Data
* * * * * * *

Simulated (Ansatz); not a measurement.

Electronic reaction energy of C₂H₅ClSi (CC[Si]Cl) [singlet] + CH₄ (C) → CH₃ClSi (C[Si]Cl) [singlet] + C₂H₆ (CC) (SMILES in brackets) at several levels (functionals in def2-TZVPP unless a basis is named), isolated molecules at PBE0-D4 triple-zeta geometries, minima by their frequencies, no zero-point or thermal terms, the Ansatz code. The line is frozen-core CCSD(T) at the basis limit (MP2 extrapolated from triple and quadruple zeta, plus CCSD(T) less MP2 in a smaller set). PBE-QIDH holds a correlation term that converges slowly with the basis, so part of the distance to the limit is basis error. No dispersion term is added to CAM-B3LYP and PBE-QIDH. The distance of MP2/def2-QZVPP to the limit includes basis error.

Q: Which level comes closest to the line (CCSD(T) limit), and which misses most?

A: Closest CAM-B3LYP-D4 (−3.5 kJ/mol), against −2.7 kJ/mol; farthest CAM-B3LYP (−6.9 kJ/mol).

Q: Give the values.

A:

* * * * * * *

Work request
Copy out the full listing so that each line matches exactly.

Exercise answer
Simulated (Ansatz); not a measurement.

Electronic reaction energy of C₂H₅ClSi (CC[Si]Cl) [singlet] + CH₄ (C) → CH₃ClSi (C[Si]Cl) [singlet] + C₂H₆ (CC) (SMILES in brackets) at several levels (functionals in def2-TZVPP unless a basis is named), isolated molecules at PBE0-D4 triple-zeta geometries, minima by their frequencies, no zero-point or thermal terms, the Ansatz code. The line is frozen-core CCSD(T) at the basis limit (MP2 extrapolated from triple and quadruple zeta, plus CCSD(T) less MP2 in a smaller set). PBE-QIDH holds a correlation term that converges slowly with the basis, so part of the distance to the limit is basis error. No dispersion term is added to CAM-B3LYP and PBE-QIDH. The distance of MP2/def2-QZVPP to the limit includes basis error.

Q: Which level comes closest to the line (CCSD(T) limit), and which misses most?

A: Closest CAM-B3LYP-D4 (−3.5 kJ/mol), against −2.7 kJ/mol; farthest CAM-B3LYP (−6.9 kJ/mol).

Q: Give the values.

A:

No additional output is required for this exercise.